※ ※ ※
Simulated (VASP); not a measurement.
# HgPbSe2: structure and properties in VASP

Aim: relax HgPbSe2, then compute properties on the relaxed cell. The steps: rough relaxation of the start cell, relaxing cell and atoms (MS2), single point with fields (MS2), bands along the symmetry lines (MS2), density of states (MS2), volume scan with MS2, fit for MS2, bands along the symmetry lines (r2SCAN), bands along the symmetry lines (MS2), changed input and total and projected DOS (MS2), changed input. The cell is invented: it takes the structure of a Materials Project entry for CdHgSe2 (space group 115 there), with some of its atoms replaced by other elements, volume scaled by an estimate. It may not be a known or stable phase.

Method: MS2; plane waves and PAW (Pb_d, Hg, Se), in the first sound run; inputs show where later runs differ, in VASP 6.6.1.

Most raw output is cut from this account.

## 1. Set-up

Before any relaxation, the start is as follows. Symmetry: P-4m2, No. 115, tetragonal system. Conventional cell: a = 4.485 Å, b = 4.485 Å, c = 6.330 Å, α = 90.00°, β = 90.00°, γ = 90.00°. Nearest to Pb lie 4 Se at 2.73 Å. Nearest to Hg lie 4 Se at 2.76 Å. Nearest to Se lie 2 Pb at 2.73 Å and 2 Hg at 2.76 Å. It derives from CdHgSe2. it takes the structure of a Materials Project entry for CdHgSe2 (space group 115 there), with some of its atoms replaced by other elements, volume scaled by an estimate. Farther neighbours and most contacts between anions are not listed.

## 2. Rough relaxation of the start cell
※ ※ ※

ACTIVITY: Print the whole listing exactly as it is.

WRITTEN SOLUTION:
Simulated (VASP); not a measurement.
# HgPbSe2: structure and properties in VASP

Aim: relax HgPbSe2, then compute properties on the relaxed cell. The steps: rough relaxation of the start cell, relaxing cell and atoms (MS2), single point with fields (MS2), bands along the symmetry lines (MS2), density of states (MS2), volume scan with MS2, fit for MS2, bands along the symmetry lines (r2SCAN), bands along the symmetry lines (MS2), changed input and total and projected DOS (MS2), changed input. The cell is invented: it takes the structure of a Materials Project entry for CdHgSe2 (space group 115 there), with some of its atoms replaced by other elements, volume scaled by an estimate. It may not be a known or stable phase.

Method: MS2; plane waves and PAW (Pb_d, Hg, Se), in the first sound run; inputs show where later runs differ, in VASP 6.6.1.

Most raw output is cut from this account.

## 1. Set-up

Before any relaxation, the start is as follows. Symmetry: P-4m2, No. 115, tetragonal system. Conventional cell: a = 4.485 Å, b = 4.485 Å, c = 6.330 Å, α = 90.00°, β = 90.00°, γ = 90.00°. Nearest to Pb lie 4 Se at 2.73 Å. Nearest to Hg lie 4 Se at 2.76 Å. Nearest to Se lie 2 Pb at 2.73 Å and 2 Hg at 2.76 Å. It derives from CdHgSe2. it takes the structure of a Materials Project entry for CdHgSe2 (space group 115 there), with some of its atoms replaced by other elements, volume scaled by an estimate. Farther neighbours and most contacts between anions are not listed.

## 2. Rough relaxation of the start cell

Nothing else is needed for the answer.